Reproduce exactly, from the data that follows, the line with "- Valence electrons: 108", the line with "Mg 3 | 8.78 |", and every line that lies between them.

*** Block opens ***

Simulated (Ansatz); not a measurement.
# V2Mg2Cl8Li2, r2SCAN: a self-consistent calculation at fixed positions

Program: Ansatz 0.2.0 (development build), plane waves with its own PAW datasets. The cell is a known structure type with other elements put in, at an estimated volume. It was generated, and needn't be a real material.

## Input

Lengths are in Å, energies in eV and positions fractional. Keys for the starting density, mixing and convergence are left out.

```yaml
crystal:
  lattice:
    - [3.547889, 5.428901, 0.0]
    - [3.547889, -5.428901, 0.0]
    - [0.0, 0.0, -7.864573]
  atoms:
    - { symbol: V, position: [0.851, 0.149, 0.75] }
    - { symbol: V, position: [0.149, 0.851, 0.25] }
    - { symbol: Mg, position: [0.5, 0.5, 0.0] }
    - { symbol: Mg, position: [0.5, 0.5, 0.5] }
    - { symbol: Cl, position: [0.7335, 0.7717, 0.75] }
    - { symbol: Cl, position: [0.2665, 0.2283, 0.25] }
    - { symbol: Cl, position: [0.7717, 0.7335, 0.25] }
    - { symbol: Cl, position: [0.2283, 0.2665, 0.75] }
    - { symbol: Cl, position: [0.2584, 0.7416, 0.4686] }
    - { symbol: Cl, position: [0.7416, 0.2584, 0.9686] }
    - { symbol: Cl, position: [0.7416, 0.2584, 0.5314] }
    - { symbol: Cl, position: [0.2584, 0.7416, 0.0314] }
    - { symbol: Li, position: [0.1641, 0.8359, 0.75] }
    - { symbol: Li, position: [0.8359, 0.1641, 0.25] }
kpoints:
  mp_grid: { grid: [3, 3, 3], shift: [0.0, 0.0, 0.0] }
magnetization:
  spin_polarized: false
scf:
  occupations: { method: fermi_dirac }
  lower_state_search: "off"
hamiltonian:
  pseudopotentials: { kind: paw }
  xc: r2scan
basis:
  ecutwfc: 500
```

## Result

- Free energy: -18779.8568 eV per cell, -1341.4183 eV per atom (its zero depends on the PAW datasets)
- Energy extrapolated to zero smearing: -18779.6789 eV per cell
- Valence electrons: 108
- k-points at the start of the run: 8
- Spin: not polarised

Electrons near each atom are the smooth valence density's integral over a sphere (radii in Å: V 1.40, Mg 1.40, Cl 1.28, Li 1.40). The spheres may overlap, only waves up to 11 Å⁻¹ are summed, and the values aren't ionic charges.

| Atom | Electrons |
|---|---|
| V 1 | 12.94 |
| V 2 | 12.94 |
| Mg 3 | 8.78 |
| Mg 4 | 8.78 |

*** Block closes ***

Exercise solution ->
- Valence electrons: 108
- k-points at the start of the run: 8
- Spin: not polarised

Electrons near each atom are the smooth valence density's integral over a sphere (radii in Å: V 1.40, Mg 1.40, Cl 1.28, Li 1.40). The spheres may overlap, only waves up to 11 Å⁻¹ are summed, and the values aren't ionic charges.

| Atom | Electrons |
|---|---|
| V 1 | 12.94 |
| V 2 | 12.94 |
| Mg 3 | 8.78 |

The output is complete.